Work item: Transcribe every entry precisely, omitting nothing.

BEGIN Entries shown

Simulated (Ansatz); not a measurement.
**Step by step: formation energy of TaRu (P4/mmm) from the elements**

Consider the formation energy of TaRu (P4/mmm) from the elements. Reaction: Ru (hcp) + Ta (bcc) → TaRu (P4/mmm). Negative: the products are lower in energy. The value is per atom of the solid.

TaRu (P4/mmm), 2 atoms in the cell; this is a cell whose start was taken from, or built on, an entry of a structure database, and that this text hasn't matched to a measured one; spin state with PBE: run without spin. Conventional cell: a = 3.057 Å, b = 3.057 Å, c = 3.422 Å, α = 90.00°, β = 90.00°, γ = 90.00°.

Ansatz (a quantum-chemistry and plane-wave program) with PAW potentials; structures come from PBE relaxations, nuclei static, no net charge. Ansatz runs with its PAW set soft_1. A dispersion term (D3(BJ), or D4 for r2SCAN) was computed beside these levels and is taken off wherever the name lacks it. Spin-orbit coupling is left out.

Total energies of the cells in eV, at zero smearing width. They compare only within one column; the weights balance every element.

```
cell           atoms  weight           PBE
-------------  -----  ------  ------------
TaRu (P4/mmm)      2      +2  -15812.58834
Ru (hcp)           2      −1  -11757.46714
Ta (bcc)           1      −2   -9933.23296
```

END Entries shown

Task response:
Simulated (Ansatz); not a measurement.
**Step by step: formation energy of TaRu (P4/mmm) from the elements**

Consider the formation energy of TaRu (P4/mmm) from the elements. Reaction: Ru (hcp) + Ta (bcc) → TaRu (P4/mmm). Negative: the products are lower in energy. The value is per atom of the solid.

TaRu (P4/mmm), 2 atoms in the cell; this is a cell whose start was taken from, or built on, an entry of a structure database, and that this text hasn't matched to a measured one; spin state with PBE: run without spin. Conventional cell: a = 3.057 Å, b = 3.057 Å, c = 3.422 Å, α = 90.00°, β = 90.00°, γ = 90.00°.

Ansatz (a quantum-chemistry and plane-wave program) with PAW potentials; structures come from PBE relaxations, nuclei static, no net charge. Ansatz runs with its PAW set soft_1. A dispersion term (D3(BJ), or D4 for r2SCAN) was computed beside these levels and is taken off wherever the name lacks it. Spin-orbit coupling is left out.

Total energies of the cells in eV, at zero smearing width. They compare only within one column; the weights balance every element.

```
cell           atoms  weight           PBE
-------------  -----  ------  ------------
TaRu (P4/mmm)      2      +2  -15812.58834
Ru (hcp)           2      −1  -11757.46714
Ta (bcc)           1      −2   -9933.23296
```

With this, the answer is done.